*** Begin section ***
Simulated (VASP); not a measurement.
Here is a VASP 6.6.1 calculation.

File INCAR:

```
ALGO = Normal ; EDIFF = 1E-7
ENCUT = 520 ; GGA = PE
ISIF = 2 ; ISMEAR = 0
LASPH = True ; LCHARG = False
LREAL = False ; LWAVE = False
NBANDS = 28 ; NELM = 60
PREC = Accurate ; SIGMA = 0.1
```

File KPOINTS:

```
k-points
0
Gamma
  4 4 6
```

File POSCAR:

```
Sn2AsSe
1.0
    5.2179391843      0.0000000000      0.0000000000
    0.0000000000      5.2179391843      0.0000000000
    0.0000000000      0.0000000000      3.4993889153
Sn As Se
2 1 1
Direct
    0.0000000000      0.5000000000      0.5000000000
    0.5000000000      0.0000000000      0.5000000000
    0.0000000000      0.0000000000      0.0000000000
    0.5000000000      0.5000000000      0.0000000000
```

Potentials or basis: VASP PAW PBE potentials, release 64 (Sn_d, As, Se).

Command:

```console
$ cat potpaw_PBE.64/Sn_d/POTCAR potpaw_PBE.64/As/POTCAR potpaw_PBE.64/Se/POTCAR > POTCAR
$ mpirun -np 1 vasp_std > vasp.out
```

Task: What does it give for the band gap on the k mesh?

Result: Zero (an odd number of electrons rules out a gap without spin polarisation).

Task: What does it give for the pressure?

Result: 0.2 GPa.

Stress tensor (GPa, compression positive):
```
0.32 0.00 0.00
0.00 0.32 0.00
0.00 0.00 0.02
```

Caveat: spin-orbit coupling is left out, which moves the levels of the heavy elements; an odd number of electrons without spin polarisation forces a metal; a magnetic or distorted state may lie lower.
*** End section ***

■ Work task ■
The stopping point is the line containing "Task: What does it give for the pressure?". Reproduce exactly every line of the material from the first through that one.

■ Answer section ■
Simulated (VASP); not a measurement.
Here is a VASP 6.6.1 calculation.

File INCAR:

```
ALGO = Normal ; EDIFF = 1E-7
ENCUT = 520 ; GGA = PE
ISIF = 2 ; ISMEAR = 0
LASPH = True ; LCHARG = False
LREAL = False ; LWAVE = False
NBANDS = 28 ; NELM = 60
PREC = Accurate ; SIGMA = 0.1
```

File KPOINTS:

```
k-points
0
Gamma
  4 4 6
```

File POSCAR:

```
Sn2AsSe
1.0
    5.2179391843      0.0000000000      0.0000000000
    0.0000000000      5.2179391843      0.0000000000
    0.0000000000      0.0000000000      3.4993889153
Sn As Se
2 1 1
Direct
    0.0000000000      0.5000000000      0.5000000000
    0.5000000000      0.0000000000      0.5000000000
    0.0000000000      0.0000000000      0.0000000000
    0.5000000000      0.5000000000      0.0000000000
```

Potentials or basis: VASP PAW PBE potentials, release 64 (Sn_d, As, Se).

Command:

```console
$ cat potpaw_PBE.64/Sn_d/POTCAR potpaw_PBE.64/As/POTCAR potpaw_PBE.64/Se/POTCAR > POTCAR
$ mpirun -np 1 vasp_std > vasp.out
```

Task: What does it give for the band gap on the k mesh?

Result: Zero (an odd number of electrons rules out a gap without spin polarisation).

Task: What does it give for the pressure?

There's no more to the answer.